## SUPPLIED ENTRIES
·····

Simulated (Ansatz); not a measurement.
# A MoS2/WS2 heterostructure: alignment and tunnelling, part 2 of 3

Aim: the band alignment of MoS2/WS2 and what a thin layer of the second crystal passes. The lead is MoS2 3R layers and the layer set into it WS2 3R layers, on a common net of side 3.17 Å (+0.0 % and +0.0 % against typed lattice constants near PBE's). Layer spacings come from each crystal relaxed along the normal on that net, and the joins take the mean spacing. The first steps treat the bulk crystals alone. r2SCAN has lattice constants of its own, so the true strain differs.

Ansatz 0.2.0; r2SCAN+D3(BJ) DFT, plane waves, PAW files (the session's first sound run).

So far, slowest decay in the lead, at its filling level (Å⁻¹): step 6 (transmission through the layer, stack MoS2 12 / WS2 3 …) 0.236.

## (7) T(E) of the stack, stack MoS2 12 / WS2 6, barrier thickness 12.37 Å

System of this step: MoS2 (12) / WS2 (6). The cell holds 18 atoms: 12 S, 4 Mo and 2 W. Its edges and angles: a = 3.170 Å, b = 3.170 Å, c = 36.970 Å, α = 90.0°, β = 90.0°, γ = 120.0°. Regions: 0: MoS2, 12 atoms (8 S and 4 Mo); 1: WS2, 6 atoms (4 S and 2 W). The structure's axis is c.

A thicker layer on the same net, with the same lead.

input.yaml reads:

·····

## ACTION ITEM
Take the line above containing "So far, slowest", the line containing "System of this", and all lines in between, and copy them exactly without anything else.

## WRITTEN SOLUTION
So far, slowest decay in the lead, at its filling level (Å⁻¹): step 6 (transmission through the layer, stack MoS2 12 / WS2 3 …) 0.236.

## (7) T(E) of the stack, stack MoS2 12 / WS2 6, barrier thickness 12.37 Å

System of this step: MoS2 (12) / WS2 (6). The cell holds 18 atoms: 12 S, 4 Mo and 2 W. Its edges and angles: a = 3.170 Å, b = 3.170 Å, c = 36.970 Å, α = 90.0°, β = 90.0°, γ = 120.0°. Regions: 0: MoS2, 12 atoms (8 S and 4 Mo); 1: WS2, 6 atoms (4 S and 2 W). The structure's axis is c.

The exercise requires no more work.